- [Work instruction] Copy out the data below. Keep every word as it is.

________
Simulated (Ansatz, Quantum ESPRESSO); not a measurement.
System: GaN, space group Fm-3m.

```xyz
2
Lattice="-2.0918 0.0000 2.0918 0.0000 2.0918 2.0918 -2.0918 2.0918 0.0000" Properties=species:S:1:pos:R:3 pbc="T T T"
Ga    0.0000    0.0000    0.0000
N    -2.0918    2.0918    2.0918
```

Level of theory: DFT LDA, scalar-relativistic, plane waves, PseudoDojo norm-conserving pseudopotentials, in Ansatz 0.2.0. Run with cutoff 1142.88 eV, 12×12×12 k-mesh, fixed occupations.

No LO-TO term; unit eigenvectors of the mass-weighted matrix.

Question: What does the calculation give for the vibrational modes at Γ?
________

- [Task answer]
Simulated (Ansatz, Quantum ESPRESSO); not a measurement.
System: GaN, space group Fm-3m.

```xyz
2
Lattice="-2.0918 0.0000 2.0918 0.0000 2.0918 2.0918 -2.0918 2.0918 0.0000" Properties=species:S:1:pos:R:3 pbc="T T T"
Ga    0.0000    0.0000    0.0000
N    -2.0918    2.0918    2.0918
```

Level of theory: DFT LDA, scalar-relativistic, plane waves, PseudoDojo norm-conserving pseudopotentials, in Ansatz 0.2.0. Run with cutoff 1142.88 eV, 12×12×12 k-mesh, fixed occupations.

No LO-TO term; unit eigenvectors of the mass-weighted matrix.

Question: What does the calculation give for the vibrational modes at Γ?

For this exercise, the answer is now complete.